**Supplied records**
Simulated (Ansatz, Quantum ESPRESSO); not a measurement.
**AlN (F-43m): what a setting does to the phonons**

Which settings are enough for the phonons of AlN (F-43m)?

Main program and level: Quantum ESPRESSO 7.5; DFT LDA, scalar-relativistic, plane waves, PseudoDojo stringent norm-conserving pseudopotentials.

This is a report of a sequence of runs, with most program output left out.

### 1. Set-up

**Requirement**
Output each record exactly as it appears in the listing.

**Task solution**
Simulated (Ansatz, Quantum ESPRESSO); not a measurement.
**AlN (F-43m): what a setting does to the phonons**

Which settings are enough for the phonons of AlN (F-43m)?

Main program and level: Quantum ESPRESSO 7.5; DFT LDA, scalar-relativistic, plane waves, PseudoDojo stringent norm-conserving pseudopotentials.

This is a report of a sequence of runs, with most program output left out.

### 1. Set-up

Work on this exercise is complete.